◇ ◇ ◇ ◇

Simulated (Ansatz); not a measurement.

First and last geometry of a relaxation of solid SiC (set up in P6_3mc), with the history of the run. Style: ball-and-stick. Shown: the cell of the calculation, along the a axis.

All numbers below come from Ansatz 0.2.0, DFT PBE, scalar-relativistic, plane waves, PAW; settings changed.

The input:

◇ ◇ ◇ ◇

# Exercise
Copy out the material exactly, omitting nothing.

# Result
Simulated (Ansatz); not a measurement.

First and last geometry of a relaxation of solid SiC (set up in P6_3mc), with the history of the run. Style: ball-and-stick. Shown: the cell of the calculation, along the a axis.

All numbers below come from Ansatz 0.2.0, DFT PBE, scalar-relativistic, plane waves, PAW; settings changed.

The input:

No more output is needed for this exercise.